+ + +
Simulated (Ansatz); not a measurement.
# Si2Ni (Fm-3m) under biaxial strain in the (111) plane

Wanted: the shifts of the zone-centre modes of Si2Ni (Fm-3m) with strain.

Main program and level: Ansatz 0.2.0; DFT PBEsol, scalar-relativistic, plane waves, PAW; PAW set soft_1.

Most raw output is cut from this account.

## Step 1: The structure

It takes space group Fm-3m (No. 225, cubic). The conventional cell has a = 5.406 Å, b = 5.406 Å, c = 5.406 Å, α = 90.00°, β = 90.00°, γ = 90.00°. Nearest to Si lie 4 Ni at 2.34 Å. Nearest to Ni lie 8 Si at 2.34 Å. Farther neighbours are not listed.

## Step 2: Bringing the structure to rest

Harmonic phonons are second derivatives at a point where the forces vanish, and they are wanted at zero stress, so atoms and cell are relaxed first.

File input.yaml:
+ + +

*Work order*: Only the lines from the start of the data to the line holding "## Step 2: Bringing the structure to rest" are wanted; return them exactly, both ends included.

*Worked solution*:
Simulated (Ansatz); not a measurement.
# Si2Ni (Fm-3m) under biaxial strain in the (111) plane

Wanted: the shifts of the zone-centre modes of Si2Ni (Fm-3m) with strain.

Main program and level: Ansatz 0.2.0; DFT PBEsol, scalar-relativistic, plane waves, PAW; PAW set soft_1.

Most raw output is cut from this account.

## Step 1: The structure

It takes space group Fm-3m (No. 225, cubic). The conventional cell has a = 5.406 Å, b = 5.406 Å, c = 5.406 Å, α = 90.00°, β = 90.00°, γ = 90.00°. Nearest to Si lie 4 Ni at 2.34 Å. Nearest to Ni lie 8 Si at 2.34 Å. Farther neighbours are not listed.

## Step 2: Bringing the structure to rest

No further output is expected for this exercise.